* [Excerpted records]

※

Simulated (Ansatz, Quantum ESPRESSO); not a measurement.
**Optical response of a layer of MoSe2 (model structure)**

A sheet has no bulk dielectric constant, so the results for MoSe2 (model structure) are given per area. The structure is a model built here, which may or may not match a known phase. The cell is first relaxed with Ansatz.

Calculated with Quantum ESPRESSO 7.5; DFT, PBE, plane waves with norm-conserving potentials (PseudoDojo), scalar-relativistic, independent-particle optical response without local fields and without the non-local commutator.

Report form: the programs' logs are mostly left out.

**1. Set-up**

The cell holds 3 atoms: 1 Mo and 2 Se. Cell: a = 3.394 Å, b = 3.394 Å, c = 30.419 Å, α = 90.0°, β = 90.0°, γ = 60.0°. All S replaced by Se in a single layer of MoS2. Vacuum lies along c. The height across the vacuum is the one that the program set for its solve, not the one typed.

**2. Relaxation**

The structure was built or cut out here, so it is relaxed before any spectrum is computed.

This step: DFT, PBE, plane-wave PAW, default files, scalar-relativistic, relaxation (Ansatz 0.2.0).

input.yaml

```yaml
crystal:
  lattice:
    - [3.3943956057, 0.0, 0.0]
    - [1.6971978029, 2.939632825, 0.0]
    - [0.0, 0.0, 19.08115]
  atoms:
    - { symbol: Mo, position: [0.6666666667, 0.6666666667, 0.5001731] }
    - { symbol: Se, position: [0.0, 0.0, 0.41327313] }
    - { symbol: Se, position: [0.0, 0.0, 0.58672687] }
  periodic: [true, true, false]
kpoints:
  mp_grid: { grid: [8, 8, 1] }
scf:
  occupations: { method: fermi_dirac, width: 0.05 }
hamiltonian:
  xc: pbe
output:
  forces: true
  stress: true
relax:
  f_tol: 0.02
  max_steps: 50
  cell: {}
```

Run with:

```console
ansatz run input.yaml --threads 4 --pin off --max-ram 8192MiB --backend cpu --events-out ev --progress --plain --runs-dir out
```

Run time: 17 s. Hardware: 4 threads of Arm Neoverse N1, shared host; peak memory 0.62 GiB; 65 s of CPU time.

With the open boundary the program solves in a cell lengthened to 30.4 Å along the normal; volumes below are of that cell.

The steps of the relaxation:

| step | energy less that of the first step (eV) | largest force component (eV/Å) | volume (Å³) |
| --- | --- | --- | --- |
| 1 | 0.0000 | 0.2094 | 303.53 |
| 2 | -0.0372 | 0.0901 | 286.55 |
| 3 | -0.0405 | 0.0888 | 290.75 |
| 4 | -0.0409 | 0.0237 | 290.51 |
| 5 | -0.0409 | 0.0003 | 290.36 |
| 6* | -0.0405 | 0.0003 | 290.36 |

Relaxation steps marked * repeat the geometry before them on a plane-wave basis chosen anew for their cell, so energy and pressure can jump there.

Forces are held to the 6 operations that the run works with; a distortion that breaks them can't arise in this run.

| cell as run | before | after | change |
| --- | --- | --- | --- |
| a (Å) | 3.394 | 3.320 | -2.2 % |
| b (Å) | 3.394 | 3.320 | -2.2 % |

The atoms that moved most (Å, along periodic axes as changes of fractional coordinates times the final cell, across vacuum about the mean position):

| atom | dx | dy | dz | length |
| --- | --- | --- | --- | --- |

※

* [Task item] From the first line of the records above down to the line containing "A sheet has", repeat each line exactly as written. Include both of those lines and add nothing.

* [Worked solution]
Simulated (Ansatz, Quantum ESPRESSO); not a measurement.
**Optical response of a layer of MoSe2 (model structure)**

A sheet has no bulk dielectric constant, so the results for MoSe2 (model structure) are given per area. The structure is a model built here, which may or may not match a known phase. The cell is first relaxed with Ansatz.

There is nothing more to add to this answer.